» **WORK REQUEST**: Within the records below, reproduce without change the lines from the line that has "# Pt(100) /" through the line that has "Ansatz 0.2.0; Ansatz", and only those.

» **EXTRACTED MATERIAL**:
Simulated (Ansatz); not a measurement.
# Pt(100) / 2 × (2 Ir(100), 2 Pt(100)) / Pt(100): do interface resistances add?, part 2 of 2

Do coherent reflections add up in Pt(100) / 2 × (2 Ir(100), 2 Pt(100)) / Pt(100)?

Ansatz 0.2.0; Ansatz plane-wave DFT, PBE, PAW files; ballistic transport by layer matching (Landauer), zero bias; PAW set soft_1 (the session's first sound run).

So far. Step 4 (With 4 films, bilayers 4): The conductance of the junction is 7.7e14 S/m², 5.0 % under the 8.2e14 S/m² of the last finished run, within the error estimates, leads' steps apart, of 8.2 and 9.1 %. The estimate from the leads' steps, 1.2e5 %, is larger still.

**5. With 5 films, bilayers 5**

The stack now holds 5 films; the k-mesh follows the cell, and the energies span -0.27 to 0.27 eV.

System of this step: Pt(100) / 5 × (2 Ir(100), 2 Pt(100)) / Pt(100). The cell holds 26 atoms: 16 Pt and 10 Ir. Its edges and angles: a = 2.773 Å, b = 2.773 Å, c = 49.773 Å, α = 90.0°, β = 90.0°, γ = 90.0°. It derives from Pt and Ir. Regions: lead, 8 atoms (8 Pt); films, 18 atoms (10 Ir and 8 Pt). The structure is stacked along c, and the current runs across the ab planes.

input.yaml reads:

» **WRITTEN REPLY**:
# Pt(100) / 2 × (2 Ir(100), 2 Pt(100)) / Pt(100): do interface resistances add?, part 2 of 2

Do coherent reflections add up in Pt(100) / 2 × (2 Ir(100), 2 Pt(100)) / Pt(100)?

Ansatz 0.2.0; Ansatz plane-wave DFT, PBE, PAW files; ballistic transport by layer matching (Landauer), zero bias; PAW set soft_1 (the session's first sound run).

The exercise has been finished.